Go through the records below and write each one out again unchanged.

• [GIVEN INFORMATION]:

►

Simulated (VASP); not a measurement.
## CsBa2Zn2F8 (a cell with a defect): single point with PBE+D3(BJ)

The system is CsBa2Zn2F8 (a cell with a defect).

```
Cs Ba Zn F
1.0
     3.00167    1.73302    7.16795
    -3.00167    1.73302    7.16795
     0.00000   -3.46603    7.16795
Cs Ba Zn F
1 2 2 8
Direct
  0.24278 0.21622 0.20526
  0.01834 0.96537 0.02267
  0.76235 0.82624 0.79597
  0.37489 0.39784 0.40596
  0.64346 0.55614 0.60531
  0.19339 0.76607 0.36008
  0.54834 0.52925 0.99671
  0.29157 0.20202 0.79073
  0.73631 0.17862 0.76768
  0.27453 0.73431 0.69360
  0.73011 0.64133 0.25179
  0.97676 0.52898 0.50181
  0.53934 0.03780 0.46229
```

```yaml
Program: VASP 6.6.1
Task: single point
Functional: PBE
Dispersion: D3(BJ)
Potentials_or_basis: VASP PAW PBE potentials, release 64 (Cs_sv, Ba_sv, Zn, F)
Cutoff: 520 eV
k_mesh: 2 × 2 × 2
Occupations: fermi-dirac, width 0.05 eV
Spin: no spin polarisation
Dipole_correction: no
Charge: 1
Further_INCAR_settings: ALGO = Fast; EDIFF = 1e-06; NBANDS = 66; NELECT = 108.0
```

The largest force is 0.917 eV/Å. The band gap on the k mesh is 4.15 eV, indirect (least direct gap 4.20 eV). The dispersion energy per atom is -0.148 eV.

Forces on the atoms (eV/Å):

◄

• [EXERCISE RESULT]:
Simulated (VASP); not a measurement.
## CsBa2Zn2F8 (a cell with a defect): single point with PBE+D3(BJ)

The system is CsBa2Zn2F8 (a cell with a defect).

```
Cs Ba Zn F
1.0
     3.00167    1.73302    7.16795
    -3.00167    1.73302    7.16795
     0.00000   -3.46603    7.16795
Cs Ba Zn F
1 2 2 8
Direct
  0.24278 0.21622 0.20526
  0.01834 0.96537 0.02267
  0.76235 0.82624 0.79597
  0.37489 0.39784 0.40596
  0.64346 0.55614 0.60531
  0.19339 0.76607 0.36008
  0.54834 0.52925 0.99671
  0.29157 0.20202 0.79073
  0.73631 0.17862 0.76768
  0.27453 0.73431 0.69360
  0.73011 0.64133 0.25179
  0.97676 0.52898 0.50181
  0.53934 0.03780 0.46229
```

```yaml
Program: VASP 6.6.1
Task: single point
Functional: PBE
Dispersion: D3(BJ)
Potentials_or_basis: VASP PAW PBE potentials, release 64 (Cs_sv, Ba_sv, Zn, F)
Cutoff: 520 eV
k_mesh: 2 × 2 × 2
Occupations: fermi-dirac, width 0.05 eV
Spin: no spin polarisation
Dipole_correction: no
Charge: 1
Further_INCAR_settings: ALGO = Fast; EDIFF = 1e-06; NBANDS = 66; NELECT = 108.0
```

The largest force is 0.917 eV/Å. The band gap on the k mesh is 4.15 eV, indirect (least direct gap 4.20 eV). The dispersion energy per atom is -0.148 eV.

Forces on the atoms (eV/Å):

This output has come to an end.